In the data that follows, find the line with "with PdTe2 lower."; transcribe it, every later line up to the one with "the lattice mismatch?", and that line as well, exactly and with no others.

STORED DATA:
******************************
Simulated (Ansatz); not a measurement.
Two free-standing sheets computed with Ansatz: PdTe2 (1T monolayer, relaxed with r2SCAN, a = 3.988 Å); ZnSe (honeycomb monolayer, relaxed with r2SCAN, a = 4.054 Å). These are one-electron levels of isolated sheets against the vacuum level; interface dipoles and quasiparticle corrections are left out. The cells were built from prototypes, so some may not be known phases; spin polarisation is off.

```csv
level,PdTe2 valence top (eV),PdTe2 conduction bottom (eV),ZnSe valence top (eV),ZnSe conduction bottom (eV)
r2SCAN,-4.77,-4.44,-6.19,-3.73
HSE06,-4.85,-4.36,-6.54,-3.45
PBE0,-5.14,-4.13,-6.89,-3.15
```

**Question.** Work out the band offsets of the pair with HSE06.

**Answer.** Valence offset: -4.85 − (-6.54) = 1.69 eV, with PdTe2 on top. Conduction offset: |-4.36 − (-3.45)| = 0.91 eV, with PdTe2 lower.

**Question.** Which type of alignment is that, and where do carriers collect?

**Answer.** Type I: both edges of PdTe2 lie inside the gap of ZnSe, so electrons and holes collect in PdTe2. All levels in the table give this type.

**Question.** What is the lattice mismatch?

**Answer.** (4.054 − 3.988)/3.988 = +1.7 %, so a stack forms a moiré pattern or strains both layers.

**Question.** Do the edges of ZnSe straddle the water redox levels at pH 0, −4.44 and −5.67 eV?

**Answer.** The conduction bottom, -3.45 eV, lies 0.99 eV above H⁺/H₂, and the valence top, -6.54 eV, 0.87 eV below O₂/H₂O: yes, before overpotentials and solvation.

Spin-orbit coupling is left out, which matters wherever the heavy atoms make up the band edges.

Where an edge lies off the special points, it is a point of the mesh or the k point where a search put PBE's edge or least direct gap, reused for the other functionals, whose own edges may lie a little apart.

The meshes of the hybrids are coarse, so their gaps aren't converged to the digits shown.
******************************

EXERCISE SOLUTION:
**Answer.** Valence offset: -4.85 − (-6.54) = 1.69 eV, with PdTe2 on top. Conduction offset: |-4.36 − (-3.45)| = 0.91 eV, with PdTe2 lower.

**Question.** Which type of alignment is that, and where do carriers collect?

**Answer.** Type I: both edges of PdTe2 lie inside the gap of ZnSe, so electrons and holes collect in PdTe2. All levels in the table give this type.

**Question.** What is the lattice mismatch?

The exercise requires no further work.